■ Required action ■
How do the records below read from their first line through the line containing "It took 5.1"? Write those lines out exactly.

■ Data under study ■
········

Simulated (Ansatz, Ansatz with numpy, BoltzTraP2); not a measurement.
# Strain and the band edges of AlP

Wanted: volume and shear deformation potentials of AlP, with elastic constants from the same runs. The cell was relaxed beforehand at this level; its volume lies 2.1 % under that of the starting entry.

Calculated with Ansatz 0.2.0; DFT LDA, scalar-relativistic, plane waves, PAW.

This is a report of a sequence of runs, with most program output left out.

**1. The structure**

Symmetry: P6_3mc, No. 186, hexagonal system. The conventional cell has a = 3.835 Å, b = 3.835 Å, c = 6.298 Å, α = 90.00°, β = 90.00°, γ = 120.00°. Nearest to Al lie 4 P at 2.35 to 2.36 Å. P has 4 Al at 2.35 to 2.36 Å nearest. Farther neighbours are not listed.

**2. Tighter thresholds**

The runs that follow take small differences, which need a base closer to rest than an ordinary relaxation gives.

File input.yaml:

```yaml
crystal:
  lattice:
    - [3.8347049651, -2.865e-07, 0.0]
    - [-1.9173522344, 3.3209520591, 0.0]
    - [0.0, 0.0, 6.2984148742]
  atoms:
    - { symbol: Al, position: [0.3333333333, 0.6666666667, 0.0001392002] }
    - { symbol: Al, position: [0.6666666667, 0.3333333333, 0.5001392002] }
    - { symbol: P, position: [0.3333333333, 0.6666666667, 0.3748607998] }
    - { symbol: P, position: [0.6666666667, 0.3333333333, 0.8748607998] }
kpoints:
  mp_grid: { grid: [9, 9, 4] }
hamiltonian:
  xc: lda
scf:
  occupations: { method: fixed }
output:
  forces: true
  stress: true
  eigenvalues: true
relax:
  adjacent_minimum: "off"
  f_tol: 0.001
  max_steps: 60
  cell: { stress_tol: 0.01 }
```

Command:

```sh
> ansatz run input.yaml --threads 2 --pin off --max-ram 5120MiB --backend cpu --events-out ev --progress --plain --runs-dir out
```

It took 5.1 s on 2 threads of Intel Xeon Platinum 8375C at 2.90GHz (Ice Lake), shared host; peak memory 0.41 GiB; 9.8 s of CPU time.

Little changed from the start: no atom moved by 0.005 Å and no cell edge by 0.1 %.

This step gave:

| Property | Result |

········

■ Task answer ■
Simulated (Ansatz, Ansatz with numpy, BoltzTraP2); not a measurement.
# Strain and the band edges of AlP

Wanted: volume and shear deformation potentials of AlP, with elastic constants from the same runs. The cell was relaxed beforehand at this level; its volume lies 2.1 % under that of the starting entry.

Calculated with Ansatz 0.2.0; DFT LDA, scalar-relativistic, plane waves, PAW.

This is a report of a sequence of runs, with most program output left out.

**1. The structure**

Symmetry: P6_3mc, No. 186, hexagonal system. The conventional cell has a = 3.835 Å, b = 3.835 Å, c = 6.298 Å, α = 90.00°, β = 90.00°, γ = 120.00°. Nearest to Al lie 4 P at 2.35 to 2.36 Å. P has 4 Al at 2.35 to 2.36 Å nearest. Farther neighbours are not listed.

**2. Tighter thresholds**

The runs that follow take small differences, which need a base closer to rest than an ordinary relaxation gives.

File input.yaml:

```yaml
crystal:
  lattice:
    - [3.8347049651, -2.865e-07, 0.0]
    - [-1.9173522344, 3.3209520591, 0.0]
    - [0.0, 0.0, 6.2984148742]
  atoms:
    - { symbol: Al, position: [0.3333333333, 0.6666666667, 0.0001392002] }
    - { symbol: Al, position: [0.6666666667, 0.3333333333, 0.5001392002] }
    - { symbol: P, position: [0.3333333333, 0.6666666667, 0.3748607998] }
    - { symbol: P, position: [0.6666666667, 0.3333333333, 0.8748607998] }
kpoints:
  mp_grid: { grid: [9, 9, 4] }
hamiltonian:
  xc: lda
scf:
  occupations: { method: fixed }
output:
  forces: true
  stress: true
  eigenvalues: true
relax:
  adjacent_minimum: "off"
  f_tol: 0.001
  max_steps: 60
  cell: { stress_tol: 0.01 }
```

Command:

```sh
> ansatz run input.yaml --threads 2 --pin off --max-ram 5120MiB --backend cpu --events-out ev --progress --plain --runs-dir out
```

It took 5.1 s on 2 threads of Intel Xeon Platinum 8375C at 2.90GHz (Ice Lake), shared host; peak memory 0.41 GiB; 9.8 s of CPU time.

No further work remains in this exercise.